**Activity:**
Extract the data exactly, missing nothing.

**Supplied records:**
===

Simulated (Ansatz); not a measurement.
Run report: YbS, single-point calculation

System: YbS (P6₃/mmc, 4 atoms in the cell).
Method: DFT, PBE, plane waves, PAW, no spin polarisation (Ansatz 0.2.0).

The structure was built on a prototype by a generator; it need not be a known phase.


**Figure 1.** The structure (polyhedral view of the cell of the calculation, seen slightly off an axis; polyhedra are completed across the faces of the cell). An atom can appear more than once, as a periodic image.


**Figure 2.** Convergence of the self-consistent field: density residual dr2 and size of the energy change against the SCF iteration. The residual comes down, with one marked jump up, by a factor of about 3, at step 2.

===

**Your response:**
Simulated (Ansatz); not a measurement.
Run report: YbS, single-point calculation

System: YbS (P6₃/mmc, 4 atoms in the cell).
Method: DFT, PBE, plane waves, PAW, no spin polarisation (Ansatz 0.2.0).

The structure was built on a prototype by a generator; it need not be a known phase.


**Figure 1.** The structure (polyhedral view of the cell of the calculation, seen slightly off an axis; polyhedra are completed across the faces of the cell). An atom can appear more than once, as a periodic image.


**Figure 2.** Convergence of the self-consistent field: density residual dr2 and size of the energy change against the SCF iteration. The residual comes down, with one marked jump up, by a factor of about 3, at step 2.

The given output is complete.